_Required action_
Your output should be the lines of the entries below, exactly, from the first one through the line that holds "Levels at points".

·····

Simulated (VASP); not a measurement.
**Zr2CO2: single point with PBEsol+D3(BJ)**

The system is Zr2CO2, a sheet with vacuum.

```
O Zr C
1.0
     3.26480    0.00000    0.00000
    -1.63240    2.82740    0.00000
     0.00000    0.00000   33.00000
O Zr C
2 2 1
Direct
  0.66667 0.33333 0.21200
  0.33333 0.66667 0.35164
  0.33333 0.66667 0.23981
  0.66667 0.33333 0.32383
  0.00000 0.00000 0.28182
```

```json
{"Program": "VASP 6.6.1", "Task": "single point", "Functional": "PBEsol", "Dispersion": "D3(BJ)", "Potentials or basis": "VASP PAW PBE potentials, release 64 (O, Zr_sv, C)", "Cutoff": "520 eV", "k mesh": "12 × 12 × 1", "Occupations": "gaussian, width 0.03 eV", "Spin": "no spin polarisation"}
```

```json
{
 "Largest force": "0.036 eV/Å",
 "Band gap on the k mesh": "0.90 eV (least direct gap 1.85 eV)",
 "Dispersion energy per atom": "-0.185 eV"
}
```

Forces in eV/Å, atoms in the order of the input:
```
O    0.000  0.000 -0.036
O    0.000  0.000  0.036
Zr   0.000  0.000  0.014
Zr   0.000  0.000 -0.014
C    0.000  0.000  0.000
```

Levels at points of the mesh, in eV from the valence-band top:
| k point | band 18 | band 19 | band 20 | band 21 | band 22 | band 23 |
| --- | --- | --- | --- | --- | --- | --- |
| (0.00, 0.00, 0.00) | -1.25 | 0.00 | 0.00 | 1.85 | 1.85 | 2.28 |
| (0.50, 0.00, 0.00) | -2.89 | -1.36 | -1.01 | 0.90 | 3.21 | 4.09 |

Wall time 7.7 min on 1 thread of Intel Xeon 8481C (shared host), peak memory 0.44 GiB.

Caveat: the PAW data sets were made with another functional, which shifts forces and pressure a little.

·····

_Response area_
Simulated (VASP); not a measurement.
**Zr2CO2: single point with PBEsol+D3(BJ)**

The system is Zr2CO2, a sheet with vacuum.

```
O Zr C
1.0
     3.26480    0.00000    0.00000
    -1.63240    2.82740    0.00000
     0.00000    0.00000   33.00000
O Zr C
2 2 1
Direct
  0.66667 0.33333 0.21200
  0.33333 0.66667 0.35164
  0.33333 0.66667 0.23981
  0.66667 0.33333 0.32383
  0.00000 0.00000 0.28182
```

```json
{"Program": "VASP 6.6.1", "Task": "single point", "Functional": "PBEsol", "Dispersion": "D3(BJ)", "Potentials or basis": "VASP PAW PBE potentials, release 64 (O, Zr_sv, C)", "Cutoff": "520 eV", "k mesh": "12 × 12 × 1", "Occupations": "gaussian, width 0.03 eV", "Spin": "no spin polarisation"}
```

```json
{
 "Largest force": "0.036 eV/Å",
 "Band gap on the k mesh": "0.90 eV (least direct gap 1.85 eV)",
 "Dispersion energy per atom": "-0.185 eV"
}
```

Forces in eV/Å, atoms in the order of the input:
```
O    0.000  0.000 -0.036
O    0.000  0.000  0.036
Zr   0.000  0.000  0.014
Zr   0.000  0.000 -0.014
C    0.000  0.000  0.000
```

Levels at points of the mesh, in eV from the valence-band top:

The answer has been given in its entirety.